ASSIGNED TASK: Transcribe the data exactly.

EXCERPTED RECORDS:
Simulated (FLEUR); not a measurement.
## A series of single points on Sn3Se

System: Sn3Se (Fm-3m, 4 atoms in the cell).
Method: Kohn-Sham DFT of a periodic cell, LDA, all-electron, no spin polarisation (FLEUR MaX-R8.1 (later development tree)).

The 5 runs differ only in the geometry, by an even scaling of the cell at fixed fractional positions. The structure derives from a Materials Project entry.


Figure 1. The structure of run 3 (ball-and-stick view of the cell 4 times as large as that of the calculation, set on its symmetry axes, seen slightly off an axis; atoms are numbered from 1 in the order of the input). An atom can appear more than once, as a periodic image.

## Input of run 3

ANSWER BOX:
Simulated (FLEUR); not a measurement.
## A series of single points on Sn3Se

System: Sn3Se (Fm-3m, 4 atoms in the cell).
Method: Kohn-Sham DFT of a periodic cell, LDA, all-electron, no spin polarisation (FLEUR MaX-R8.1 (later development tree)).

The 5 runs differ only in the geometry, by an even scaling of the cell at fixed fractional positions. The structure derives from a Materials Project entry.


Figure 1. The structure of run 3 (ball-and-stick view of the cell 4 times as large as that of the calculation, set on its symmetry axes, seen slightly off an axis; atoms are numbered from 1 in the order of the input). An atom can appear more than once, as a periodic image.

## Input of run 3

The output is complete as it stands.